◆ **Data listing**:
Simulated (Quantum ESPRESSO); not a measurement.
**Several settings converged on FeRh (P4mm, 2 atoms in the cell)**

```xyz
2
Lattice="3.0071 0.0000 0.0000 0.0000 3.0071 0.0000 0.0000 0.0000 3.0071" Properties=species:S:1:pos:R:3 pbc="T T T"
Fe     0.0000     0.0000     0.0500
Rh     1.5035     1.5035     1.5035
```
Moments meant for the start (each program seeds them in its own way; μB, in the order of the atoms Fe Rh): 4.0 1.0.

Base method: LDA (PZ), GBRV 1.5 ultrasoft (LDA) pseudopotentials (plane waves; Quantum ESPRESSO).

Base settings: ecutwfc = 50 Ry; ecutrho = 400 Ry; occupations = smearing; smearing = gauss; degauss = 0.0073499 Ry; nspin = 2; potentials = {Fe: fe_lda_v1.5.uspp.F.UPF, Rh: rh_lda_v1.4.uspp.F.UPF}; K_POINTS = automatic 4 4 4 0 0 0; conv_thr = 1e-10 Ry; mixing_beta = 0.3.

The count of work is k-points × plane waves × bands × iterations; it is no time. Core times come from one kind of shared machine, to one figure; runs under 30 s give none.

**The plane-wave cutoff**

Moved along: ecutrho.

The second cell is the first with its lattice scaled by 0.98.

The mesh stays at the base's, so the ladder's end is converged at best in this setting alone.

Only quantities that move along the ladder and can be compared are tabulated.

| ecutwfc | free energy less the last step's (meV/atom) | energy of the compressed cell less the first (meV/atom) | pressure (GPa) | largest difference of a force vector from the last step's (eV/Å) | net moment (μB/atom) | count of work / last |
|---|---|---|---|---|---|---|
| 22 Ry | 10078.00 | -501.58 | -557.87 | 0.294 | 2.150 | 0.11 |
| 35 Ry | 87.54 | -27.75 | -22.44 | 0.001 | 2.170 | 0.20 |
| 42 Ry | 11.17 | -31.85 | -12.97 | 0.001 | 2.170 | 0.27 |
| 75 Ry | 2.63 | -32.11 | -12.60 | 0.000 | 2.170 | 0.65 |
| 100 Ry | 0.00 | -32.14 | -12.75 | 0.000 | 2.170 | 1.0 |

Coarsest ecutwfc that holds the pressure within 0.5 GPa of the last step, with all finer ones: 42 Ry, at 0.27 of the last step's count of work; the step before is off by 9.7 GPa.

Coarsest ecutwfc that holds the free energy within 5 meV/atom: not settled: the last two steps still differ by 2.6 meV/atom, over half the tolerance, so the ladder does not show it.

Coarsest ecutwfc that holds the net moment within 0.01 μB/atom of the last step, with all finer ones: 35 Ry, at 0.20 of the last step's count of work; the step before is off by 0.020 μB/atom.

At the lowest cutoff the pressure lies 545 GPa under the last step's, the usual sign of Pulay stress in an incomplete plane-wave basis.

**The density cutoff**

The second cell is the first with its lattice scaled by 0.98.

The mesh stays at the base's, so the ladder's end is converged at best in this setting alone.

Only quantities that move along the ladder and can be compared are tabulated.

◆ **Activity**: From the entries above, write out only the lines starting at the line that holds "2.170 | 0.20 |" and ending at the line that holds "Coarsest ecutwfc that holds the net", keeping both and matching them exactly.

◆ **Response**:
| 35 Ry | 87.54 | -27.75 | -22.44 | 0.001 | 2.170 | 0.20 |
| 42 Ry | 11.17 | -31.85 | -12.97 | 0.001 | 2.170 | 0.27 |
| 75 Ry | 2.63 | -32.11 | -12.60 | 0.000 | 2.170 | 0.65 |
| 100 Ry | 0.00 | -32.14 | -12.75 | 0.000 | 2.170 | 1.0 |

Coarsest ecutwfc that holds the pressure within 0.5 GPa of the last step, with all finer ones: 42 Ry, at 0.27 of the last step's count of work; the step before is off by 9.7 GPa.

Coarsest ecutwfc that holds the free energy within 5 meV/atom: not settled: the last two steps still differ by 2.6 meV/atom, over half the tolerance, so the ladder does not show it.

Coarsest ecutwfc that holds the net moment within 0.01 μB/atom of the last step, with all finer ones: 35 Ry, at 0.20 of the last step's count of work; the step before is off by 0.020 μB/atom.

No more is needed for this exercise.